▶ [WORK TASK]: Are you able to quote each entry exactly as written?

══ STORED DATA ══
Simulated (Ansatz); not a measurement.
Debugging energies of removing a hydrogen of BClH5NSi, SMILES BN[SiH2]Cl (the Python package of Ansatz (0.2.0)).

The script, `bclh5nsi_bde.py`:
═══

▶ [WRITTEN SOLUTION]:
Simulated (Ansatz); not a measurement.
Debugging energies of removing a hydrogen of BClH5NSi, SMILES BN[SiH2]Cl (the Python package of Ansatz (0.2.0)).

The script, `bclh5nsi_bde.py`:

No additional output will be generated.